## TASK ITEM
A faithful copy of the whole listing is required, with nothing left out.

ENTRIES SUPPLIED below:

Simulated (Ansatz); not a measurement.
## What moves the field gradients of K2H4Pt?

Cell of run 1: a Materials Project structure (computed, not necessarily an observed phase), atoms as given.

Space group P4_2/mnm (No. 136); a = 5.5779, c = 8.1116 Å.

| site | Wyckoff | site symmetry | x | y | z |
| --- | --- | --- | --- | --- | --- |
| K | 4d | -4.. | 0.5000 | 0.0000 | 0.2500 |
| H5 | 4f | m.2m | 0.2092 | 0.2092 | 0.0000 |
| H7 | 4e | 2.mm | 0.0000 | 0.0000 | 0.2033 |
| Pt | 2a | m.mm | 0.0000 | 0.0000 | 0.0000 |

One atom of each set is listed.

End of ENTRIES SUPPLIED.

## WRITTEN RESPONSE
Simulated (Ansatz); not a measurement.
## What moves the field gradients of K2H4Pt?

Cell of run 1: a Materials Project structure (computed, not necessarily an observed phase), atoms as given.

Space group P4_2/mnm (No. 136); a = 5.5779, c = 8.1116 Å.

| site | Wyckoff | site symmetry | x | y | z |
| --- | --- | --- | --- | --- | --- |
| K | 4d | -4.. | 0.5000 | 0.0000 | 0.2500 |
| H5 | 4f | m.2m | 0.2092 | 0.2092 | 0.0000 |
| H7 | 4e | 2.mm | 0.0000 | 0.0000 | 0.2033 |
| Pt | 2a | m.mm | 0.0000 | 0.0000 | 0.0000 |

One atom of each set is listed.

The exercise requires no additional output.